Requirement >> Output only the lines of the entries that follow, starting at the one with "Wanted: the infrared" and running down to the one with "11 atoms, charge", both included and unchanged.

#####
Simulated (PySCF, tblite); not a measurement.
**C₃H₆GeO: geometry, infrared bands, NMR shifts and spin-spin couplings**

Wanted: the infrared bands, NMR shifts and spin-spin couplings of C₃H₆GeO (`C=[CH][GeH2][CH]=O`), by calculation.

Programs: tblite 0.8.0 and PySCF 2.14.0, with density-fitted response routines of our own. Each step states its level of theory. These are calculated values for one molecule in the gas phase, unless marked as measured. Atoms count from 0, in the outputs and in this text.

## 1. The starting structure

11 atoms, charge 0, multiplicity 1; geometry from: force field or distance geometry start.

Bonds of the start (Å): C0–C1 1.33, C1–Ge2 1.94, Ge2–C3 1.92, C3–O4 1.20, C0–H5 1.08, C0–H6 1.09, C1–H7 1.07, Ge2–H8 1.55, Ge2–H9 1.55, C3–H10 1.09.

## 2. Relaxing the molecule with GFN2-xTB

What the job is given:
#####

Result >>
Wanted: the infrared bands, NMR shifts and spin-spin couplings of C₃H₆GeO (`C=[CH][GeH2][CH]=O`), by calculation.

Programs: tblite 0.8.0 and PySCF 2.14.0, with density-fitted response routines of our own. Each step states its level of theory. These are calculated values for one molecule in the gas phase, unless marked as measured. Atoms count from 0, in the outputs and in this text.

## 1. The starting structure

11 atoms, charge 0, multiplicity 1; geometry from: force field or distance geometry start.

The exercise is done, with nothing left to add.